- - -

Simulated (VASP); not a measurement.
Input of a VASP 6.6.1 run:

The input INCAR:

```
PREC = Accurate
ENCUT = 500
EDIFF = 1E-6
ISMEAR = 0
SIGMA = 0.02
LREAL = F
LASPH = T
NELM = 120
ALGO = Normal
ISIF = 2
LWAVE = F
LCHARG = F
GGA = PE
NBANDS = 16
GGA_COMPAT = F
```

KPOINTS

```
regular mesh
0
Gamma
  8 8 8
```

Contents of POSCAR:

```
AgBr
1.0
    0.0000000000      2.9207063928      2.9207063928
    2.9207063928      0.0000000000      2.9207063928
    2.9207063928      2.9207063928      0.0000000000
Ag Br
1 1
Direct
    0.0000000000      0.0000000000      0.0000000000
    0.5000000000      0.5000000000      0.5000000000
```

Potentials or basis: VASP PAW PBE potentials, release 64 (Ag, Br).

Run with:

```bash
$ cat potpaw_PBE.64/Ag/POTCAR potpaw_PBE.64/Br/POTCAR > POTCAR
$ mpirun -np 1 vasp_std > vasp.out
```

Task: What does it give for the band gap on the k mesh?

- - -

▸ Assignment
All records above need to be set down again exactly as written.

▸ Answer area
Simulated (VASP); not a measurement.
Input of a VASP 6.6.1 run:

The input INCAR:

```
PREC = Accurate
ENCUT = 500
EDIFF = 1E-6
ISMEAR = 0
SIGMA = 0.02
LREAL = F
LASPH = T
NELM = 120
ALGO = Normal
ISIF = 2
LWAVE = F
LCHARG = F
GGA = PE
NBANDS = 16
GGA_COMPAT = F
```

KPOINTS

```
regular mesh
0
Gamma
  8 8 8
```

Contents of POSCAR:

```
AgBr
1.0
    0.0000000000      2.9207063928      2.9207063928
    2.9207063928      0.0000000000      2.9207063928
    2.9207063928      2.9207063928      0.0000000000
Ag Br
1 1
Direct
    0.0000000000      0.0000000000      0.0000000000
    0.5000000000      0.5000000000      0.5000000000
```

Potentials or basis: VASP PAW PBE potentials, release 64 (Ag, Br).

Run with:

```bash
$ cat potpaw_PBE.64/Ag/POTCAR potpaw_PBE.64/Br/POTCAR > POTCAR
$ mpirun -np 1 vasp_std > vasp.out
```

Task: What does it give for the band gap on the k mesh?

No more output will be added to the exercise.